**Extracted material**:
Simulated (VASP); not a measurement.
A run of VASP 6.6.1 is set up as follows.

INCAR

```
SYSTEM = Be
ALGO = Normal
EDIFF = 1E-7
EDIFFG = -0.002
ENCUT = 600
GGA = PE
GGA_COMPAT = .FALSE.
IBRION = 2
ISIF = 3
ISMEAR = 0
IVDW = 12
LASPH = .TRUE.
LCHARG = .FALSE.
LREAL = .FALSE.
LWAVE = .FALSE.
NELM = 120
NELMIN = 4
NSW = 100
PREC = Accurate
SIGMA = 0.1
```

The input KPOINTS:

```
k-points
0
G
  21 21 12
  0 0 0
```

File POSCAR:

**Assignment**: Set every entry down once more, exactly as written above.

**Response box**:
Simulated (VASP); not a measurement.
A run of VASP 6.6.1 is set up as follows.

INCAR

```
SYSTEM = Be
ALGO = Normal
EDIFF = 1E-7
EDIFFG = -0.002
ENCUT = 600
GGA = PE
GGA_COMPAT = .FALSE.
IBRION = 2
ISIF = 3
ISMEAR = 0
IVDW = 12
LASPH = .TRUE.
LCHARG = .FALSE.
LREAL = .FALSE.
LWAVE = .FALSE.
NELM = 120
NELMIN = 4
NSW = 100
PREC = Accurate
SIGMA = 0.1
```

The input KPOINTS:

```
k-points
0
G
  21 21 12
  0 0 0
```

File POSCAR:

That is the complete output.